▶ _Brief_: Transcribe each line below word for word.

*** Records provided ***
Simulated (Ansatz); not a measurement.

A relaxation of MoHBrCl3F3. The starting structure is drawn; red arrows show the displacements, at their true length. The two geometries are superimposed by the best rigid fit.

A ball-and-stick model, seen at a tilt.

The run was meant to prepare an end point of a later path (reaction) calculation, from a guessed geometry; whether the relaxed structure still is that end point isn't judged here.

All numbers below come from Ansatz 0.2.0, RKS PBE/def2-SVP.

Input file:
*** End of Records provided ***

▶ _Written answer_:
Simulated (Ansatz); not a measurement.

A relaxation of MoHBrCl3F3. The starting structure is drawn; red arrows show the displacements, at their true length. The two geometries are superimposed by the best rigid fit.

A ball-and-stick model, seen at a tilt.

The run was meant to prepare an end point of a later path (reaction) calculation, from a guessed geometry; whether the relaxed structure still is that end point isn't judged here.

All numbers below come from Ansatz 0.2.0, RKS PBE/def2-SVP.

Input file:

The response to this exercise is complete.